==============================
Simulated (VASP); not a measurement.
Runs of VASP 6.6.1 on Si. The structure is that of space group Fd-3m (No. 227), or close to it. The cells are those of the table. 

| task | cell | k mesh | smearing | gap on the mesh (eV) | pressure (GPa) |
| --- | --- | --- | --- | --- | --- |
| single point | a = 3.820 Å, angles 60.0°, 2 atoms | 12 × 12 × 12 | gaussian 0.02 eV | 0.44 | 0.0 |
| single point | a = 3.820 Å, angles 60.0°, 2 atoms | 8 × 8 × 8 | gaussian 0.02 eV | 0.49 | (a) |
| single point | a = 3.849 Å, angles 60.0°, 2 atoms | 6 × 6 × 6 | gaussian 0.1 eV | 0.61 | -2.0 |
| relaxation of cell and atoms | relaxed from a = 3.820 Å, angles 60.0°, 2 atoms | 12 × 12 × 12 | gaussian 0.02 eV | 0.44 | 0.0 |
==============================

Your reply should hold only the lines from the first line of the records through the one with "pressure (GPa) |", reproduced word for word.

Simulated (VASP); not a measurement.
Runs of VASP 6.6.1 on Si. The structure is that of space group Fd-3m (No. 227), or close to it. The cells are those of the table. 

| task | cell | k mesh | smearing | gap on the mesh (eV) | pressure (GPa) |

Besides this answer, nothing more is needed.